━━━━━━━━━━━━━━━━
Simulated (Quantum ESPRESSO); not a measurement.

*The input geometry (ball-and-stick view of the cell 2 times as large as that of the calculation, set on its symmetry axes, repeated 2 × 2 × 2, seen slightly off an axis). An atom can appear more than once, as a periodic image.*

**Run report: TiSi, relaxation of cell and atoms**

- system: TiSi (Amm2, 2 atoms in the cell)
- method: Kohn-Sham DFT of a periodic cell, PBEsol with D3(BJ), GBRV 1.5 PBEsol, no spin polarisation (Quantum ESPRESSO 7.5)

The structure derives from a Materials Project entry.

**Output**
━━━━━━━━━━━━━━━━

_Activity_
Reproduce the data, keeping every line exactly the same.

_Answer box_
Simulated (Quantum ESPRESSO); not a measurement.

*The input geometry (ball-and-stick view of the cell 2 times as large as that of the calculation, set on its symmetry axes, repeated 2 × 2 × 2, seen slightly off an axis). An atom can appear more than once, as a periodic image.*

**Run report: TiSi, relaxation of cell and atoms**

- system: TiSi (Amm2, 2 atoms in the cell)
- method: Kohn-Sham DFT of a periodic cell, PBEsol with D3(BJ), GBRV 1.5 PBEsol, no spin polarisation (Quantum ESPRESSO 7.5)

The structure derives from a Materials Project entry.

**Output**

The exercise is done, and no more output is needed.